■ Exercise: Write out all of the data without omission, exactly as shown.

==================================================

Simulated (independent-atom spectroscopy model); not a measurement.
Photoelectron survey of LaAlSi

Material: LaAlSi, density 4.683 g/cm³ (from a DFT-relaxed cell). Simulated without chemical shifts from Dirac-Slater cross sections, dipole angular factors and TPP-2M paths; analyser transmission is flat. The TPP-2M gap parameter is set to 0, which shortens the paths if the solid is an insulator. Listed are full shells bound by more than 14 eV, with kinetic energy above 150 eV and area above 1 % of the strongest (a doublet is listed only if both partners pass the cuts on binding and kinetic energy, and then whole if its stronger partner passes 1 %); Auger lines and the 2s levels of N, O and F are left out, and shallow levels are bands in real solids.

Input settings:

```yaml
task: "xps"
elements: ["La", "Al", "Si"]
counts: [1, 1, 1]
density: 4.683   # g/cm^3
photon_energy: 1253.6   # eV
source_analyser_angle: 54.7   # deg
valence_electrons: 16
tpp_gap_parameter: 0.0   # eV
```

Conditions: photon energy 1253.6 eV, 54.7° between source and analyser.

==================================================

■ Solution:
Simulated (independent-atom spectroscopy model); not a measurement.
Photoelectron survey of LaAlSi

Material: LaAlSi, density 4.683 g/cm³ (from a DFT-relaxed cell). Simulated without chemical shifts from Dirac-Slater cross sections, dipole angular factors and TPP-2M paths; analyser transmission is flat. The TPP-2M gap parameter is set to 0, which shortens the paths if the solid is an insulator. Listed are full shells bound by more than 14 eV, with kinetic energy above 150 eV and area above 1 % of the strongest (a doublet is listed only if both partners pass the cuts on binding and kinetic energy, and then whole if its stronger partner passes 1 %); Auger lines and the 2s levels of N, O and F are left out, and shallow levels are bands in real solids.

Input settings:

```yaml
task: "xps"
elements: ["La", "Al", "Si"]
counts: [1, 1, 1]
density: 4.683   # g/cm^3
photon_energy: 1253.6   # eV
source_analyser_angle: 54.7   # deg
valence_electrons: 16
tpp_gap_parameter: 0.0   # eV
```

Conditions: photon energy 1253.6 eV, 54.7° between source and analyser.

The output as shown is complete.